_TASK ITEM_
The data below calls for an exact copy.

_MATERIAL PROVIDED_

--- --- ---

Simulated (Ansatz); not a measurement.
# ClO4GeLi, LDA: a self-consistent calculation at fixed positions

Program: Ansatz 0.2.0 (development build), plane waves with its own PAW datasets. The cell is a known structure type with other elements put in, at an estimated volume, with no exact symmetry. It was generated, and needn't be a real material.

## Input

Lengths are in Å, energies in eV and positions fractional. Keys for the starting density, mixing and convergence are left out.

--- --- ---

_EXPECTED ANSWER_
Simulated (Ansatz); not a measurement.
# ClO4GeLi, LDA: a self-consistent calculation at fixed positions

Program: Ansatz 0.2.0 (development build), plane waves with its own PAW datasets. The cell is a known structure type with other elements put in, at an estimated volume, with no exact symmetry. It was generated, and needn't be a real material.

## Input

Lengths are in Å, energies in eV and positions fractional. Keys for the starting density, mixing and convergence are left out.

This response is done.